§ ACTIVITY
Word for word, repeat all of the entries below.

§ MATERIAL SHOWN
________________________________________

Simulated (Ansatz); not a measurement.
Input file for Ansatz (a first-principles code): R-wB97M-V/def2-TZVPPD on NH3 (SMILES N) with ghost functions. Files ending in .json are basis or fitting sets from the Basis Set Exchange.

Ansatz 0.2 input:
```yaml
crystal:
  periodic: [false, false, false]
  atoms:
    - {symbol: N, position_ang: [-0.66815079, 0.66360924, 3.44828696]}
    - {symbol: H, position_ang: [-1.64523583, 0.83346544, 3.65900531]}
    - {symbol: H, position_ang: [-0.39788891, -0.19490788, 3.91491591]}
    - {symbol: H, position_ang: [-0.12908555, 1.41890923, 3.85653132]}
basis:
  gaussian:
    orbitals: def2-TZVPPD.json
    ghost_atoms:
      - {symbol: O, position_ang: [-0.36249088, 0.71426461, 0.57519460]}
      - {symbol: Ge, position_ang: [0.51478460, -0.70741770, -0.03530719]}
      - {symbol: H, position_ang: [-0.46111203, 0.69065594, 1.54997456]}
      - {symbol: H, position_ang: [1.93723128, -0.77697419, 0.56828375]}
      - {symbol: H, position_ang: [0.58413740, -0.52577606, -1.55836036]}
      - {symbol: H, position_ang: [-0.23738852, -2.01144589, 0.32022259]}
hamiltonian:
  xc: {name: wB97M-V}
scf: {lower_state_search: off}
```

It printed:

________________________________________

§ REPLY
Simulated (Ansatz); not a measurement.
Input file for Ansatz (a first-principles code): R-wB97M-V/def2-TZVPPD on NH3 (SMILES N) with ghost functions. Files ending in .json are basis or fitting sets from the Basis Set Exchange.

Ansatz 0.2 input:
```yaml
crystal:
  periodic: [false, false, false]
  atoms:
    - {symbol: N, position_ang: [-0.66815079, 0.66360924, 3.44828696]}
    - {symbol: H, position_ang: [-1.64523583, 0.83346544, 3.65900531]}
    - {symbol: H, position_ang: [-0.39788891, -0.19490788, 3.91491591]}
    - {symbol: H, position_ang: [-0.12908555, 1.41890923, 3.85653132]}
basis:
  gaussian:
    orbitals: def2-TZVPPD.json
    ghost_atoms:
      - {symbol: O, position_ang: [-0.36249088, 0.71426461, 0.57519460]}
      - {symbol: Ge, position_ang: [0.51478460, -0.70741770, -0.03530719]}
      - {symbol: H, position_ang: [-0.46111203, 0.69065594, 1.54997456]}
      - {symbol: H, position_ang: [1.93723128, -0.77697419, 0.56828375]}
      - {symbol: H, position_ang: [0.58413740, -0.52577606, -1.55836036]}
      - {symbol: H, position_ang: [-0.23738852, -2.01144589, 0.32022259]}
hamiltonian:
  xc: {name: wB97M-V}
scf: {lower_state_search: off}
```

It printed:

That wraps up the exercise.